Give back all of the data unchanged. Keep every word as it is.

> DATASET EXCERPTS
^^^^^^^^^^^^^^^^

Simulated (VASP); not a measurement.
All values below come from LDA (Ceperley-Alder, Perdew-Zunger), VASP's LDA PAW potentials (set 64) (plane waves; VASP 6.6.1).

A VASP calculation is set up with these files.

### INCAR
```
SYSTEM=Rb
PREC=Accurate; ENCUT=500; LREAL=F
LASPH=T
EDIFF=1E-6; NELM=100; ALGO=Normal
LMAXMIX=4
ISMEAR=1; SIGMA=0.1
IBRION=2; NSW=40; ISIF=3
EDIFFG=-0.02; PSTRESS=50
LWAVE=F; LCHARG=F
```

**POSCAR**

^^^^^^^^^^^^^^^^

> PROBLEM SOLUTION
Simulated (VASP); not a measurement.
All values below come from LDA (Ceperley-Alder, Perdew-Zunger), VASP's LDA PAW potentials (set 64) (plane waves; VASP 6.6.1).

A VASP calculation is set up with these files.

### INCAR
```
SYSTEM=Rb
PREC=Accurate; ENCUT=500; LREAL=F
LASPH=T
EDIFF=1E-6; NELM=100; ALGO=Normal
LMAXMIX=4
ISMEAR=1; SIGMA=0.1
IBRION=2; NSW=40; ISIF=3
EDIFFG=-0.02; PSTRESS=50
LWAVE=F; LCHARG=F
```

**POSCAR**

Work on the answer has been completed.